§ Work instruction
When you output the entries, begin with the first line and end with the line containing "## Step 5: The slab in a field, field -0.1", keeping each line exactly as it is.

Data section Block Start

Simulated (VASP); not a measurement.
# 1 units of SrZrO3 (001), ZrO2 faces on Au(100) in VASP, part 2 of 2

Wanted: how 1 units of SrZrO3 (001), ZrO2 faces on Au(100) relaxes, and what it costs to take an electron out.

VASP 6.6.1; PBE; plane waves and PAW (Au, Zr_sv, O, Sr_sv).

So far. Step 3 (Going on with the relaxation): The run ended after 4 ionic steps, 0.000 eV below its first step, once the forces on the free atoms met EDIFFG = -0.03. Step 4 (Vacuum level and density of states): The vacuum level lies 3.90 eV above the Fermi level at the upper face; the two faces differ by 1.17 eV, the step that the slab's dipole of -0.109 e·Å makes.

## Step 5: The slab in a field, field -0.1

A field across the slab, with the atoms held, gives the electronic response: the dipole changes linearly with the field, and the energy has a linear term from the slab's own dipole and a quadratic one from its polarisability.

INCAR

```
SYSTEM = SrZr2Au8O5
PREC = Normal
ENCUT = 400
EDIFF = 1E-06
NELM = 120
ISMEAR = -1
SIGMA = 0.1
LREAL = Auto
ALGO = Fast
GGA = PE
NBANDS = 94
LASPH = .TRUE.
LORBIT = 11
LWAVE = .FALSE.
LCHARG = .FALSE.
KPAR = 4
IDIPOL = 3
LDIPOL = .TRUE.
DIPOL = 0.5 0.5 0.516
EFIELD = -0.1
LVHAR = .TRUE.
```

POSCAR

Data section Block End

§ Response box
Simulated (VASP); not a measurement.
# 1 units of SrZrO3 (001), ZrO2 faces on Au(100) in VASP, part 2 of 2

Wanted: how 1 units of SrZrO3 (001), ZrO2 faces on Au(100) relaxes, and what it costs to take an electron out.

VASP 6.6.1; PBE; plane waves and PAW (Au, Zr_sv, O, Sr_sv).

So far. Step 3 (Going on with the relaxation): The run ended after 4 ionic steps, 0.000 eV below its first step, once the forces on the free atoms met EDIFFG = -0.03. Step 4 (Vacuum level and density of states): The vacuum level lies 3.90 eV above the Fermi level at the upper face; the two faces differ by 1.17 eV, the step that the slab's dipole of -0.109 e·Å makes.

## Step 5: The slab in a field, field -0.1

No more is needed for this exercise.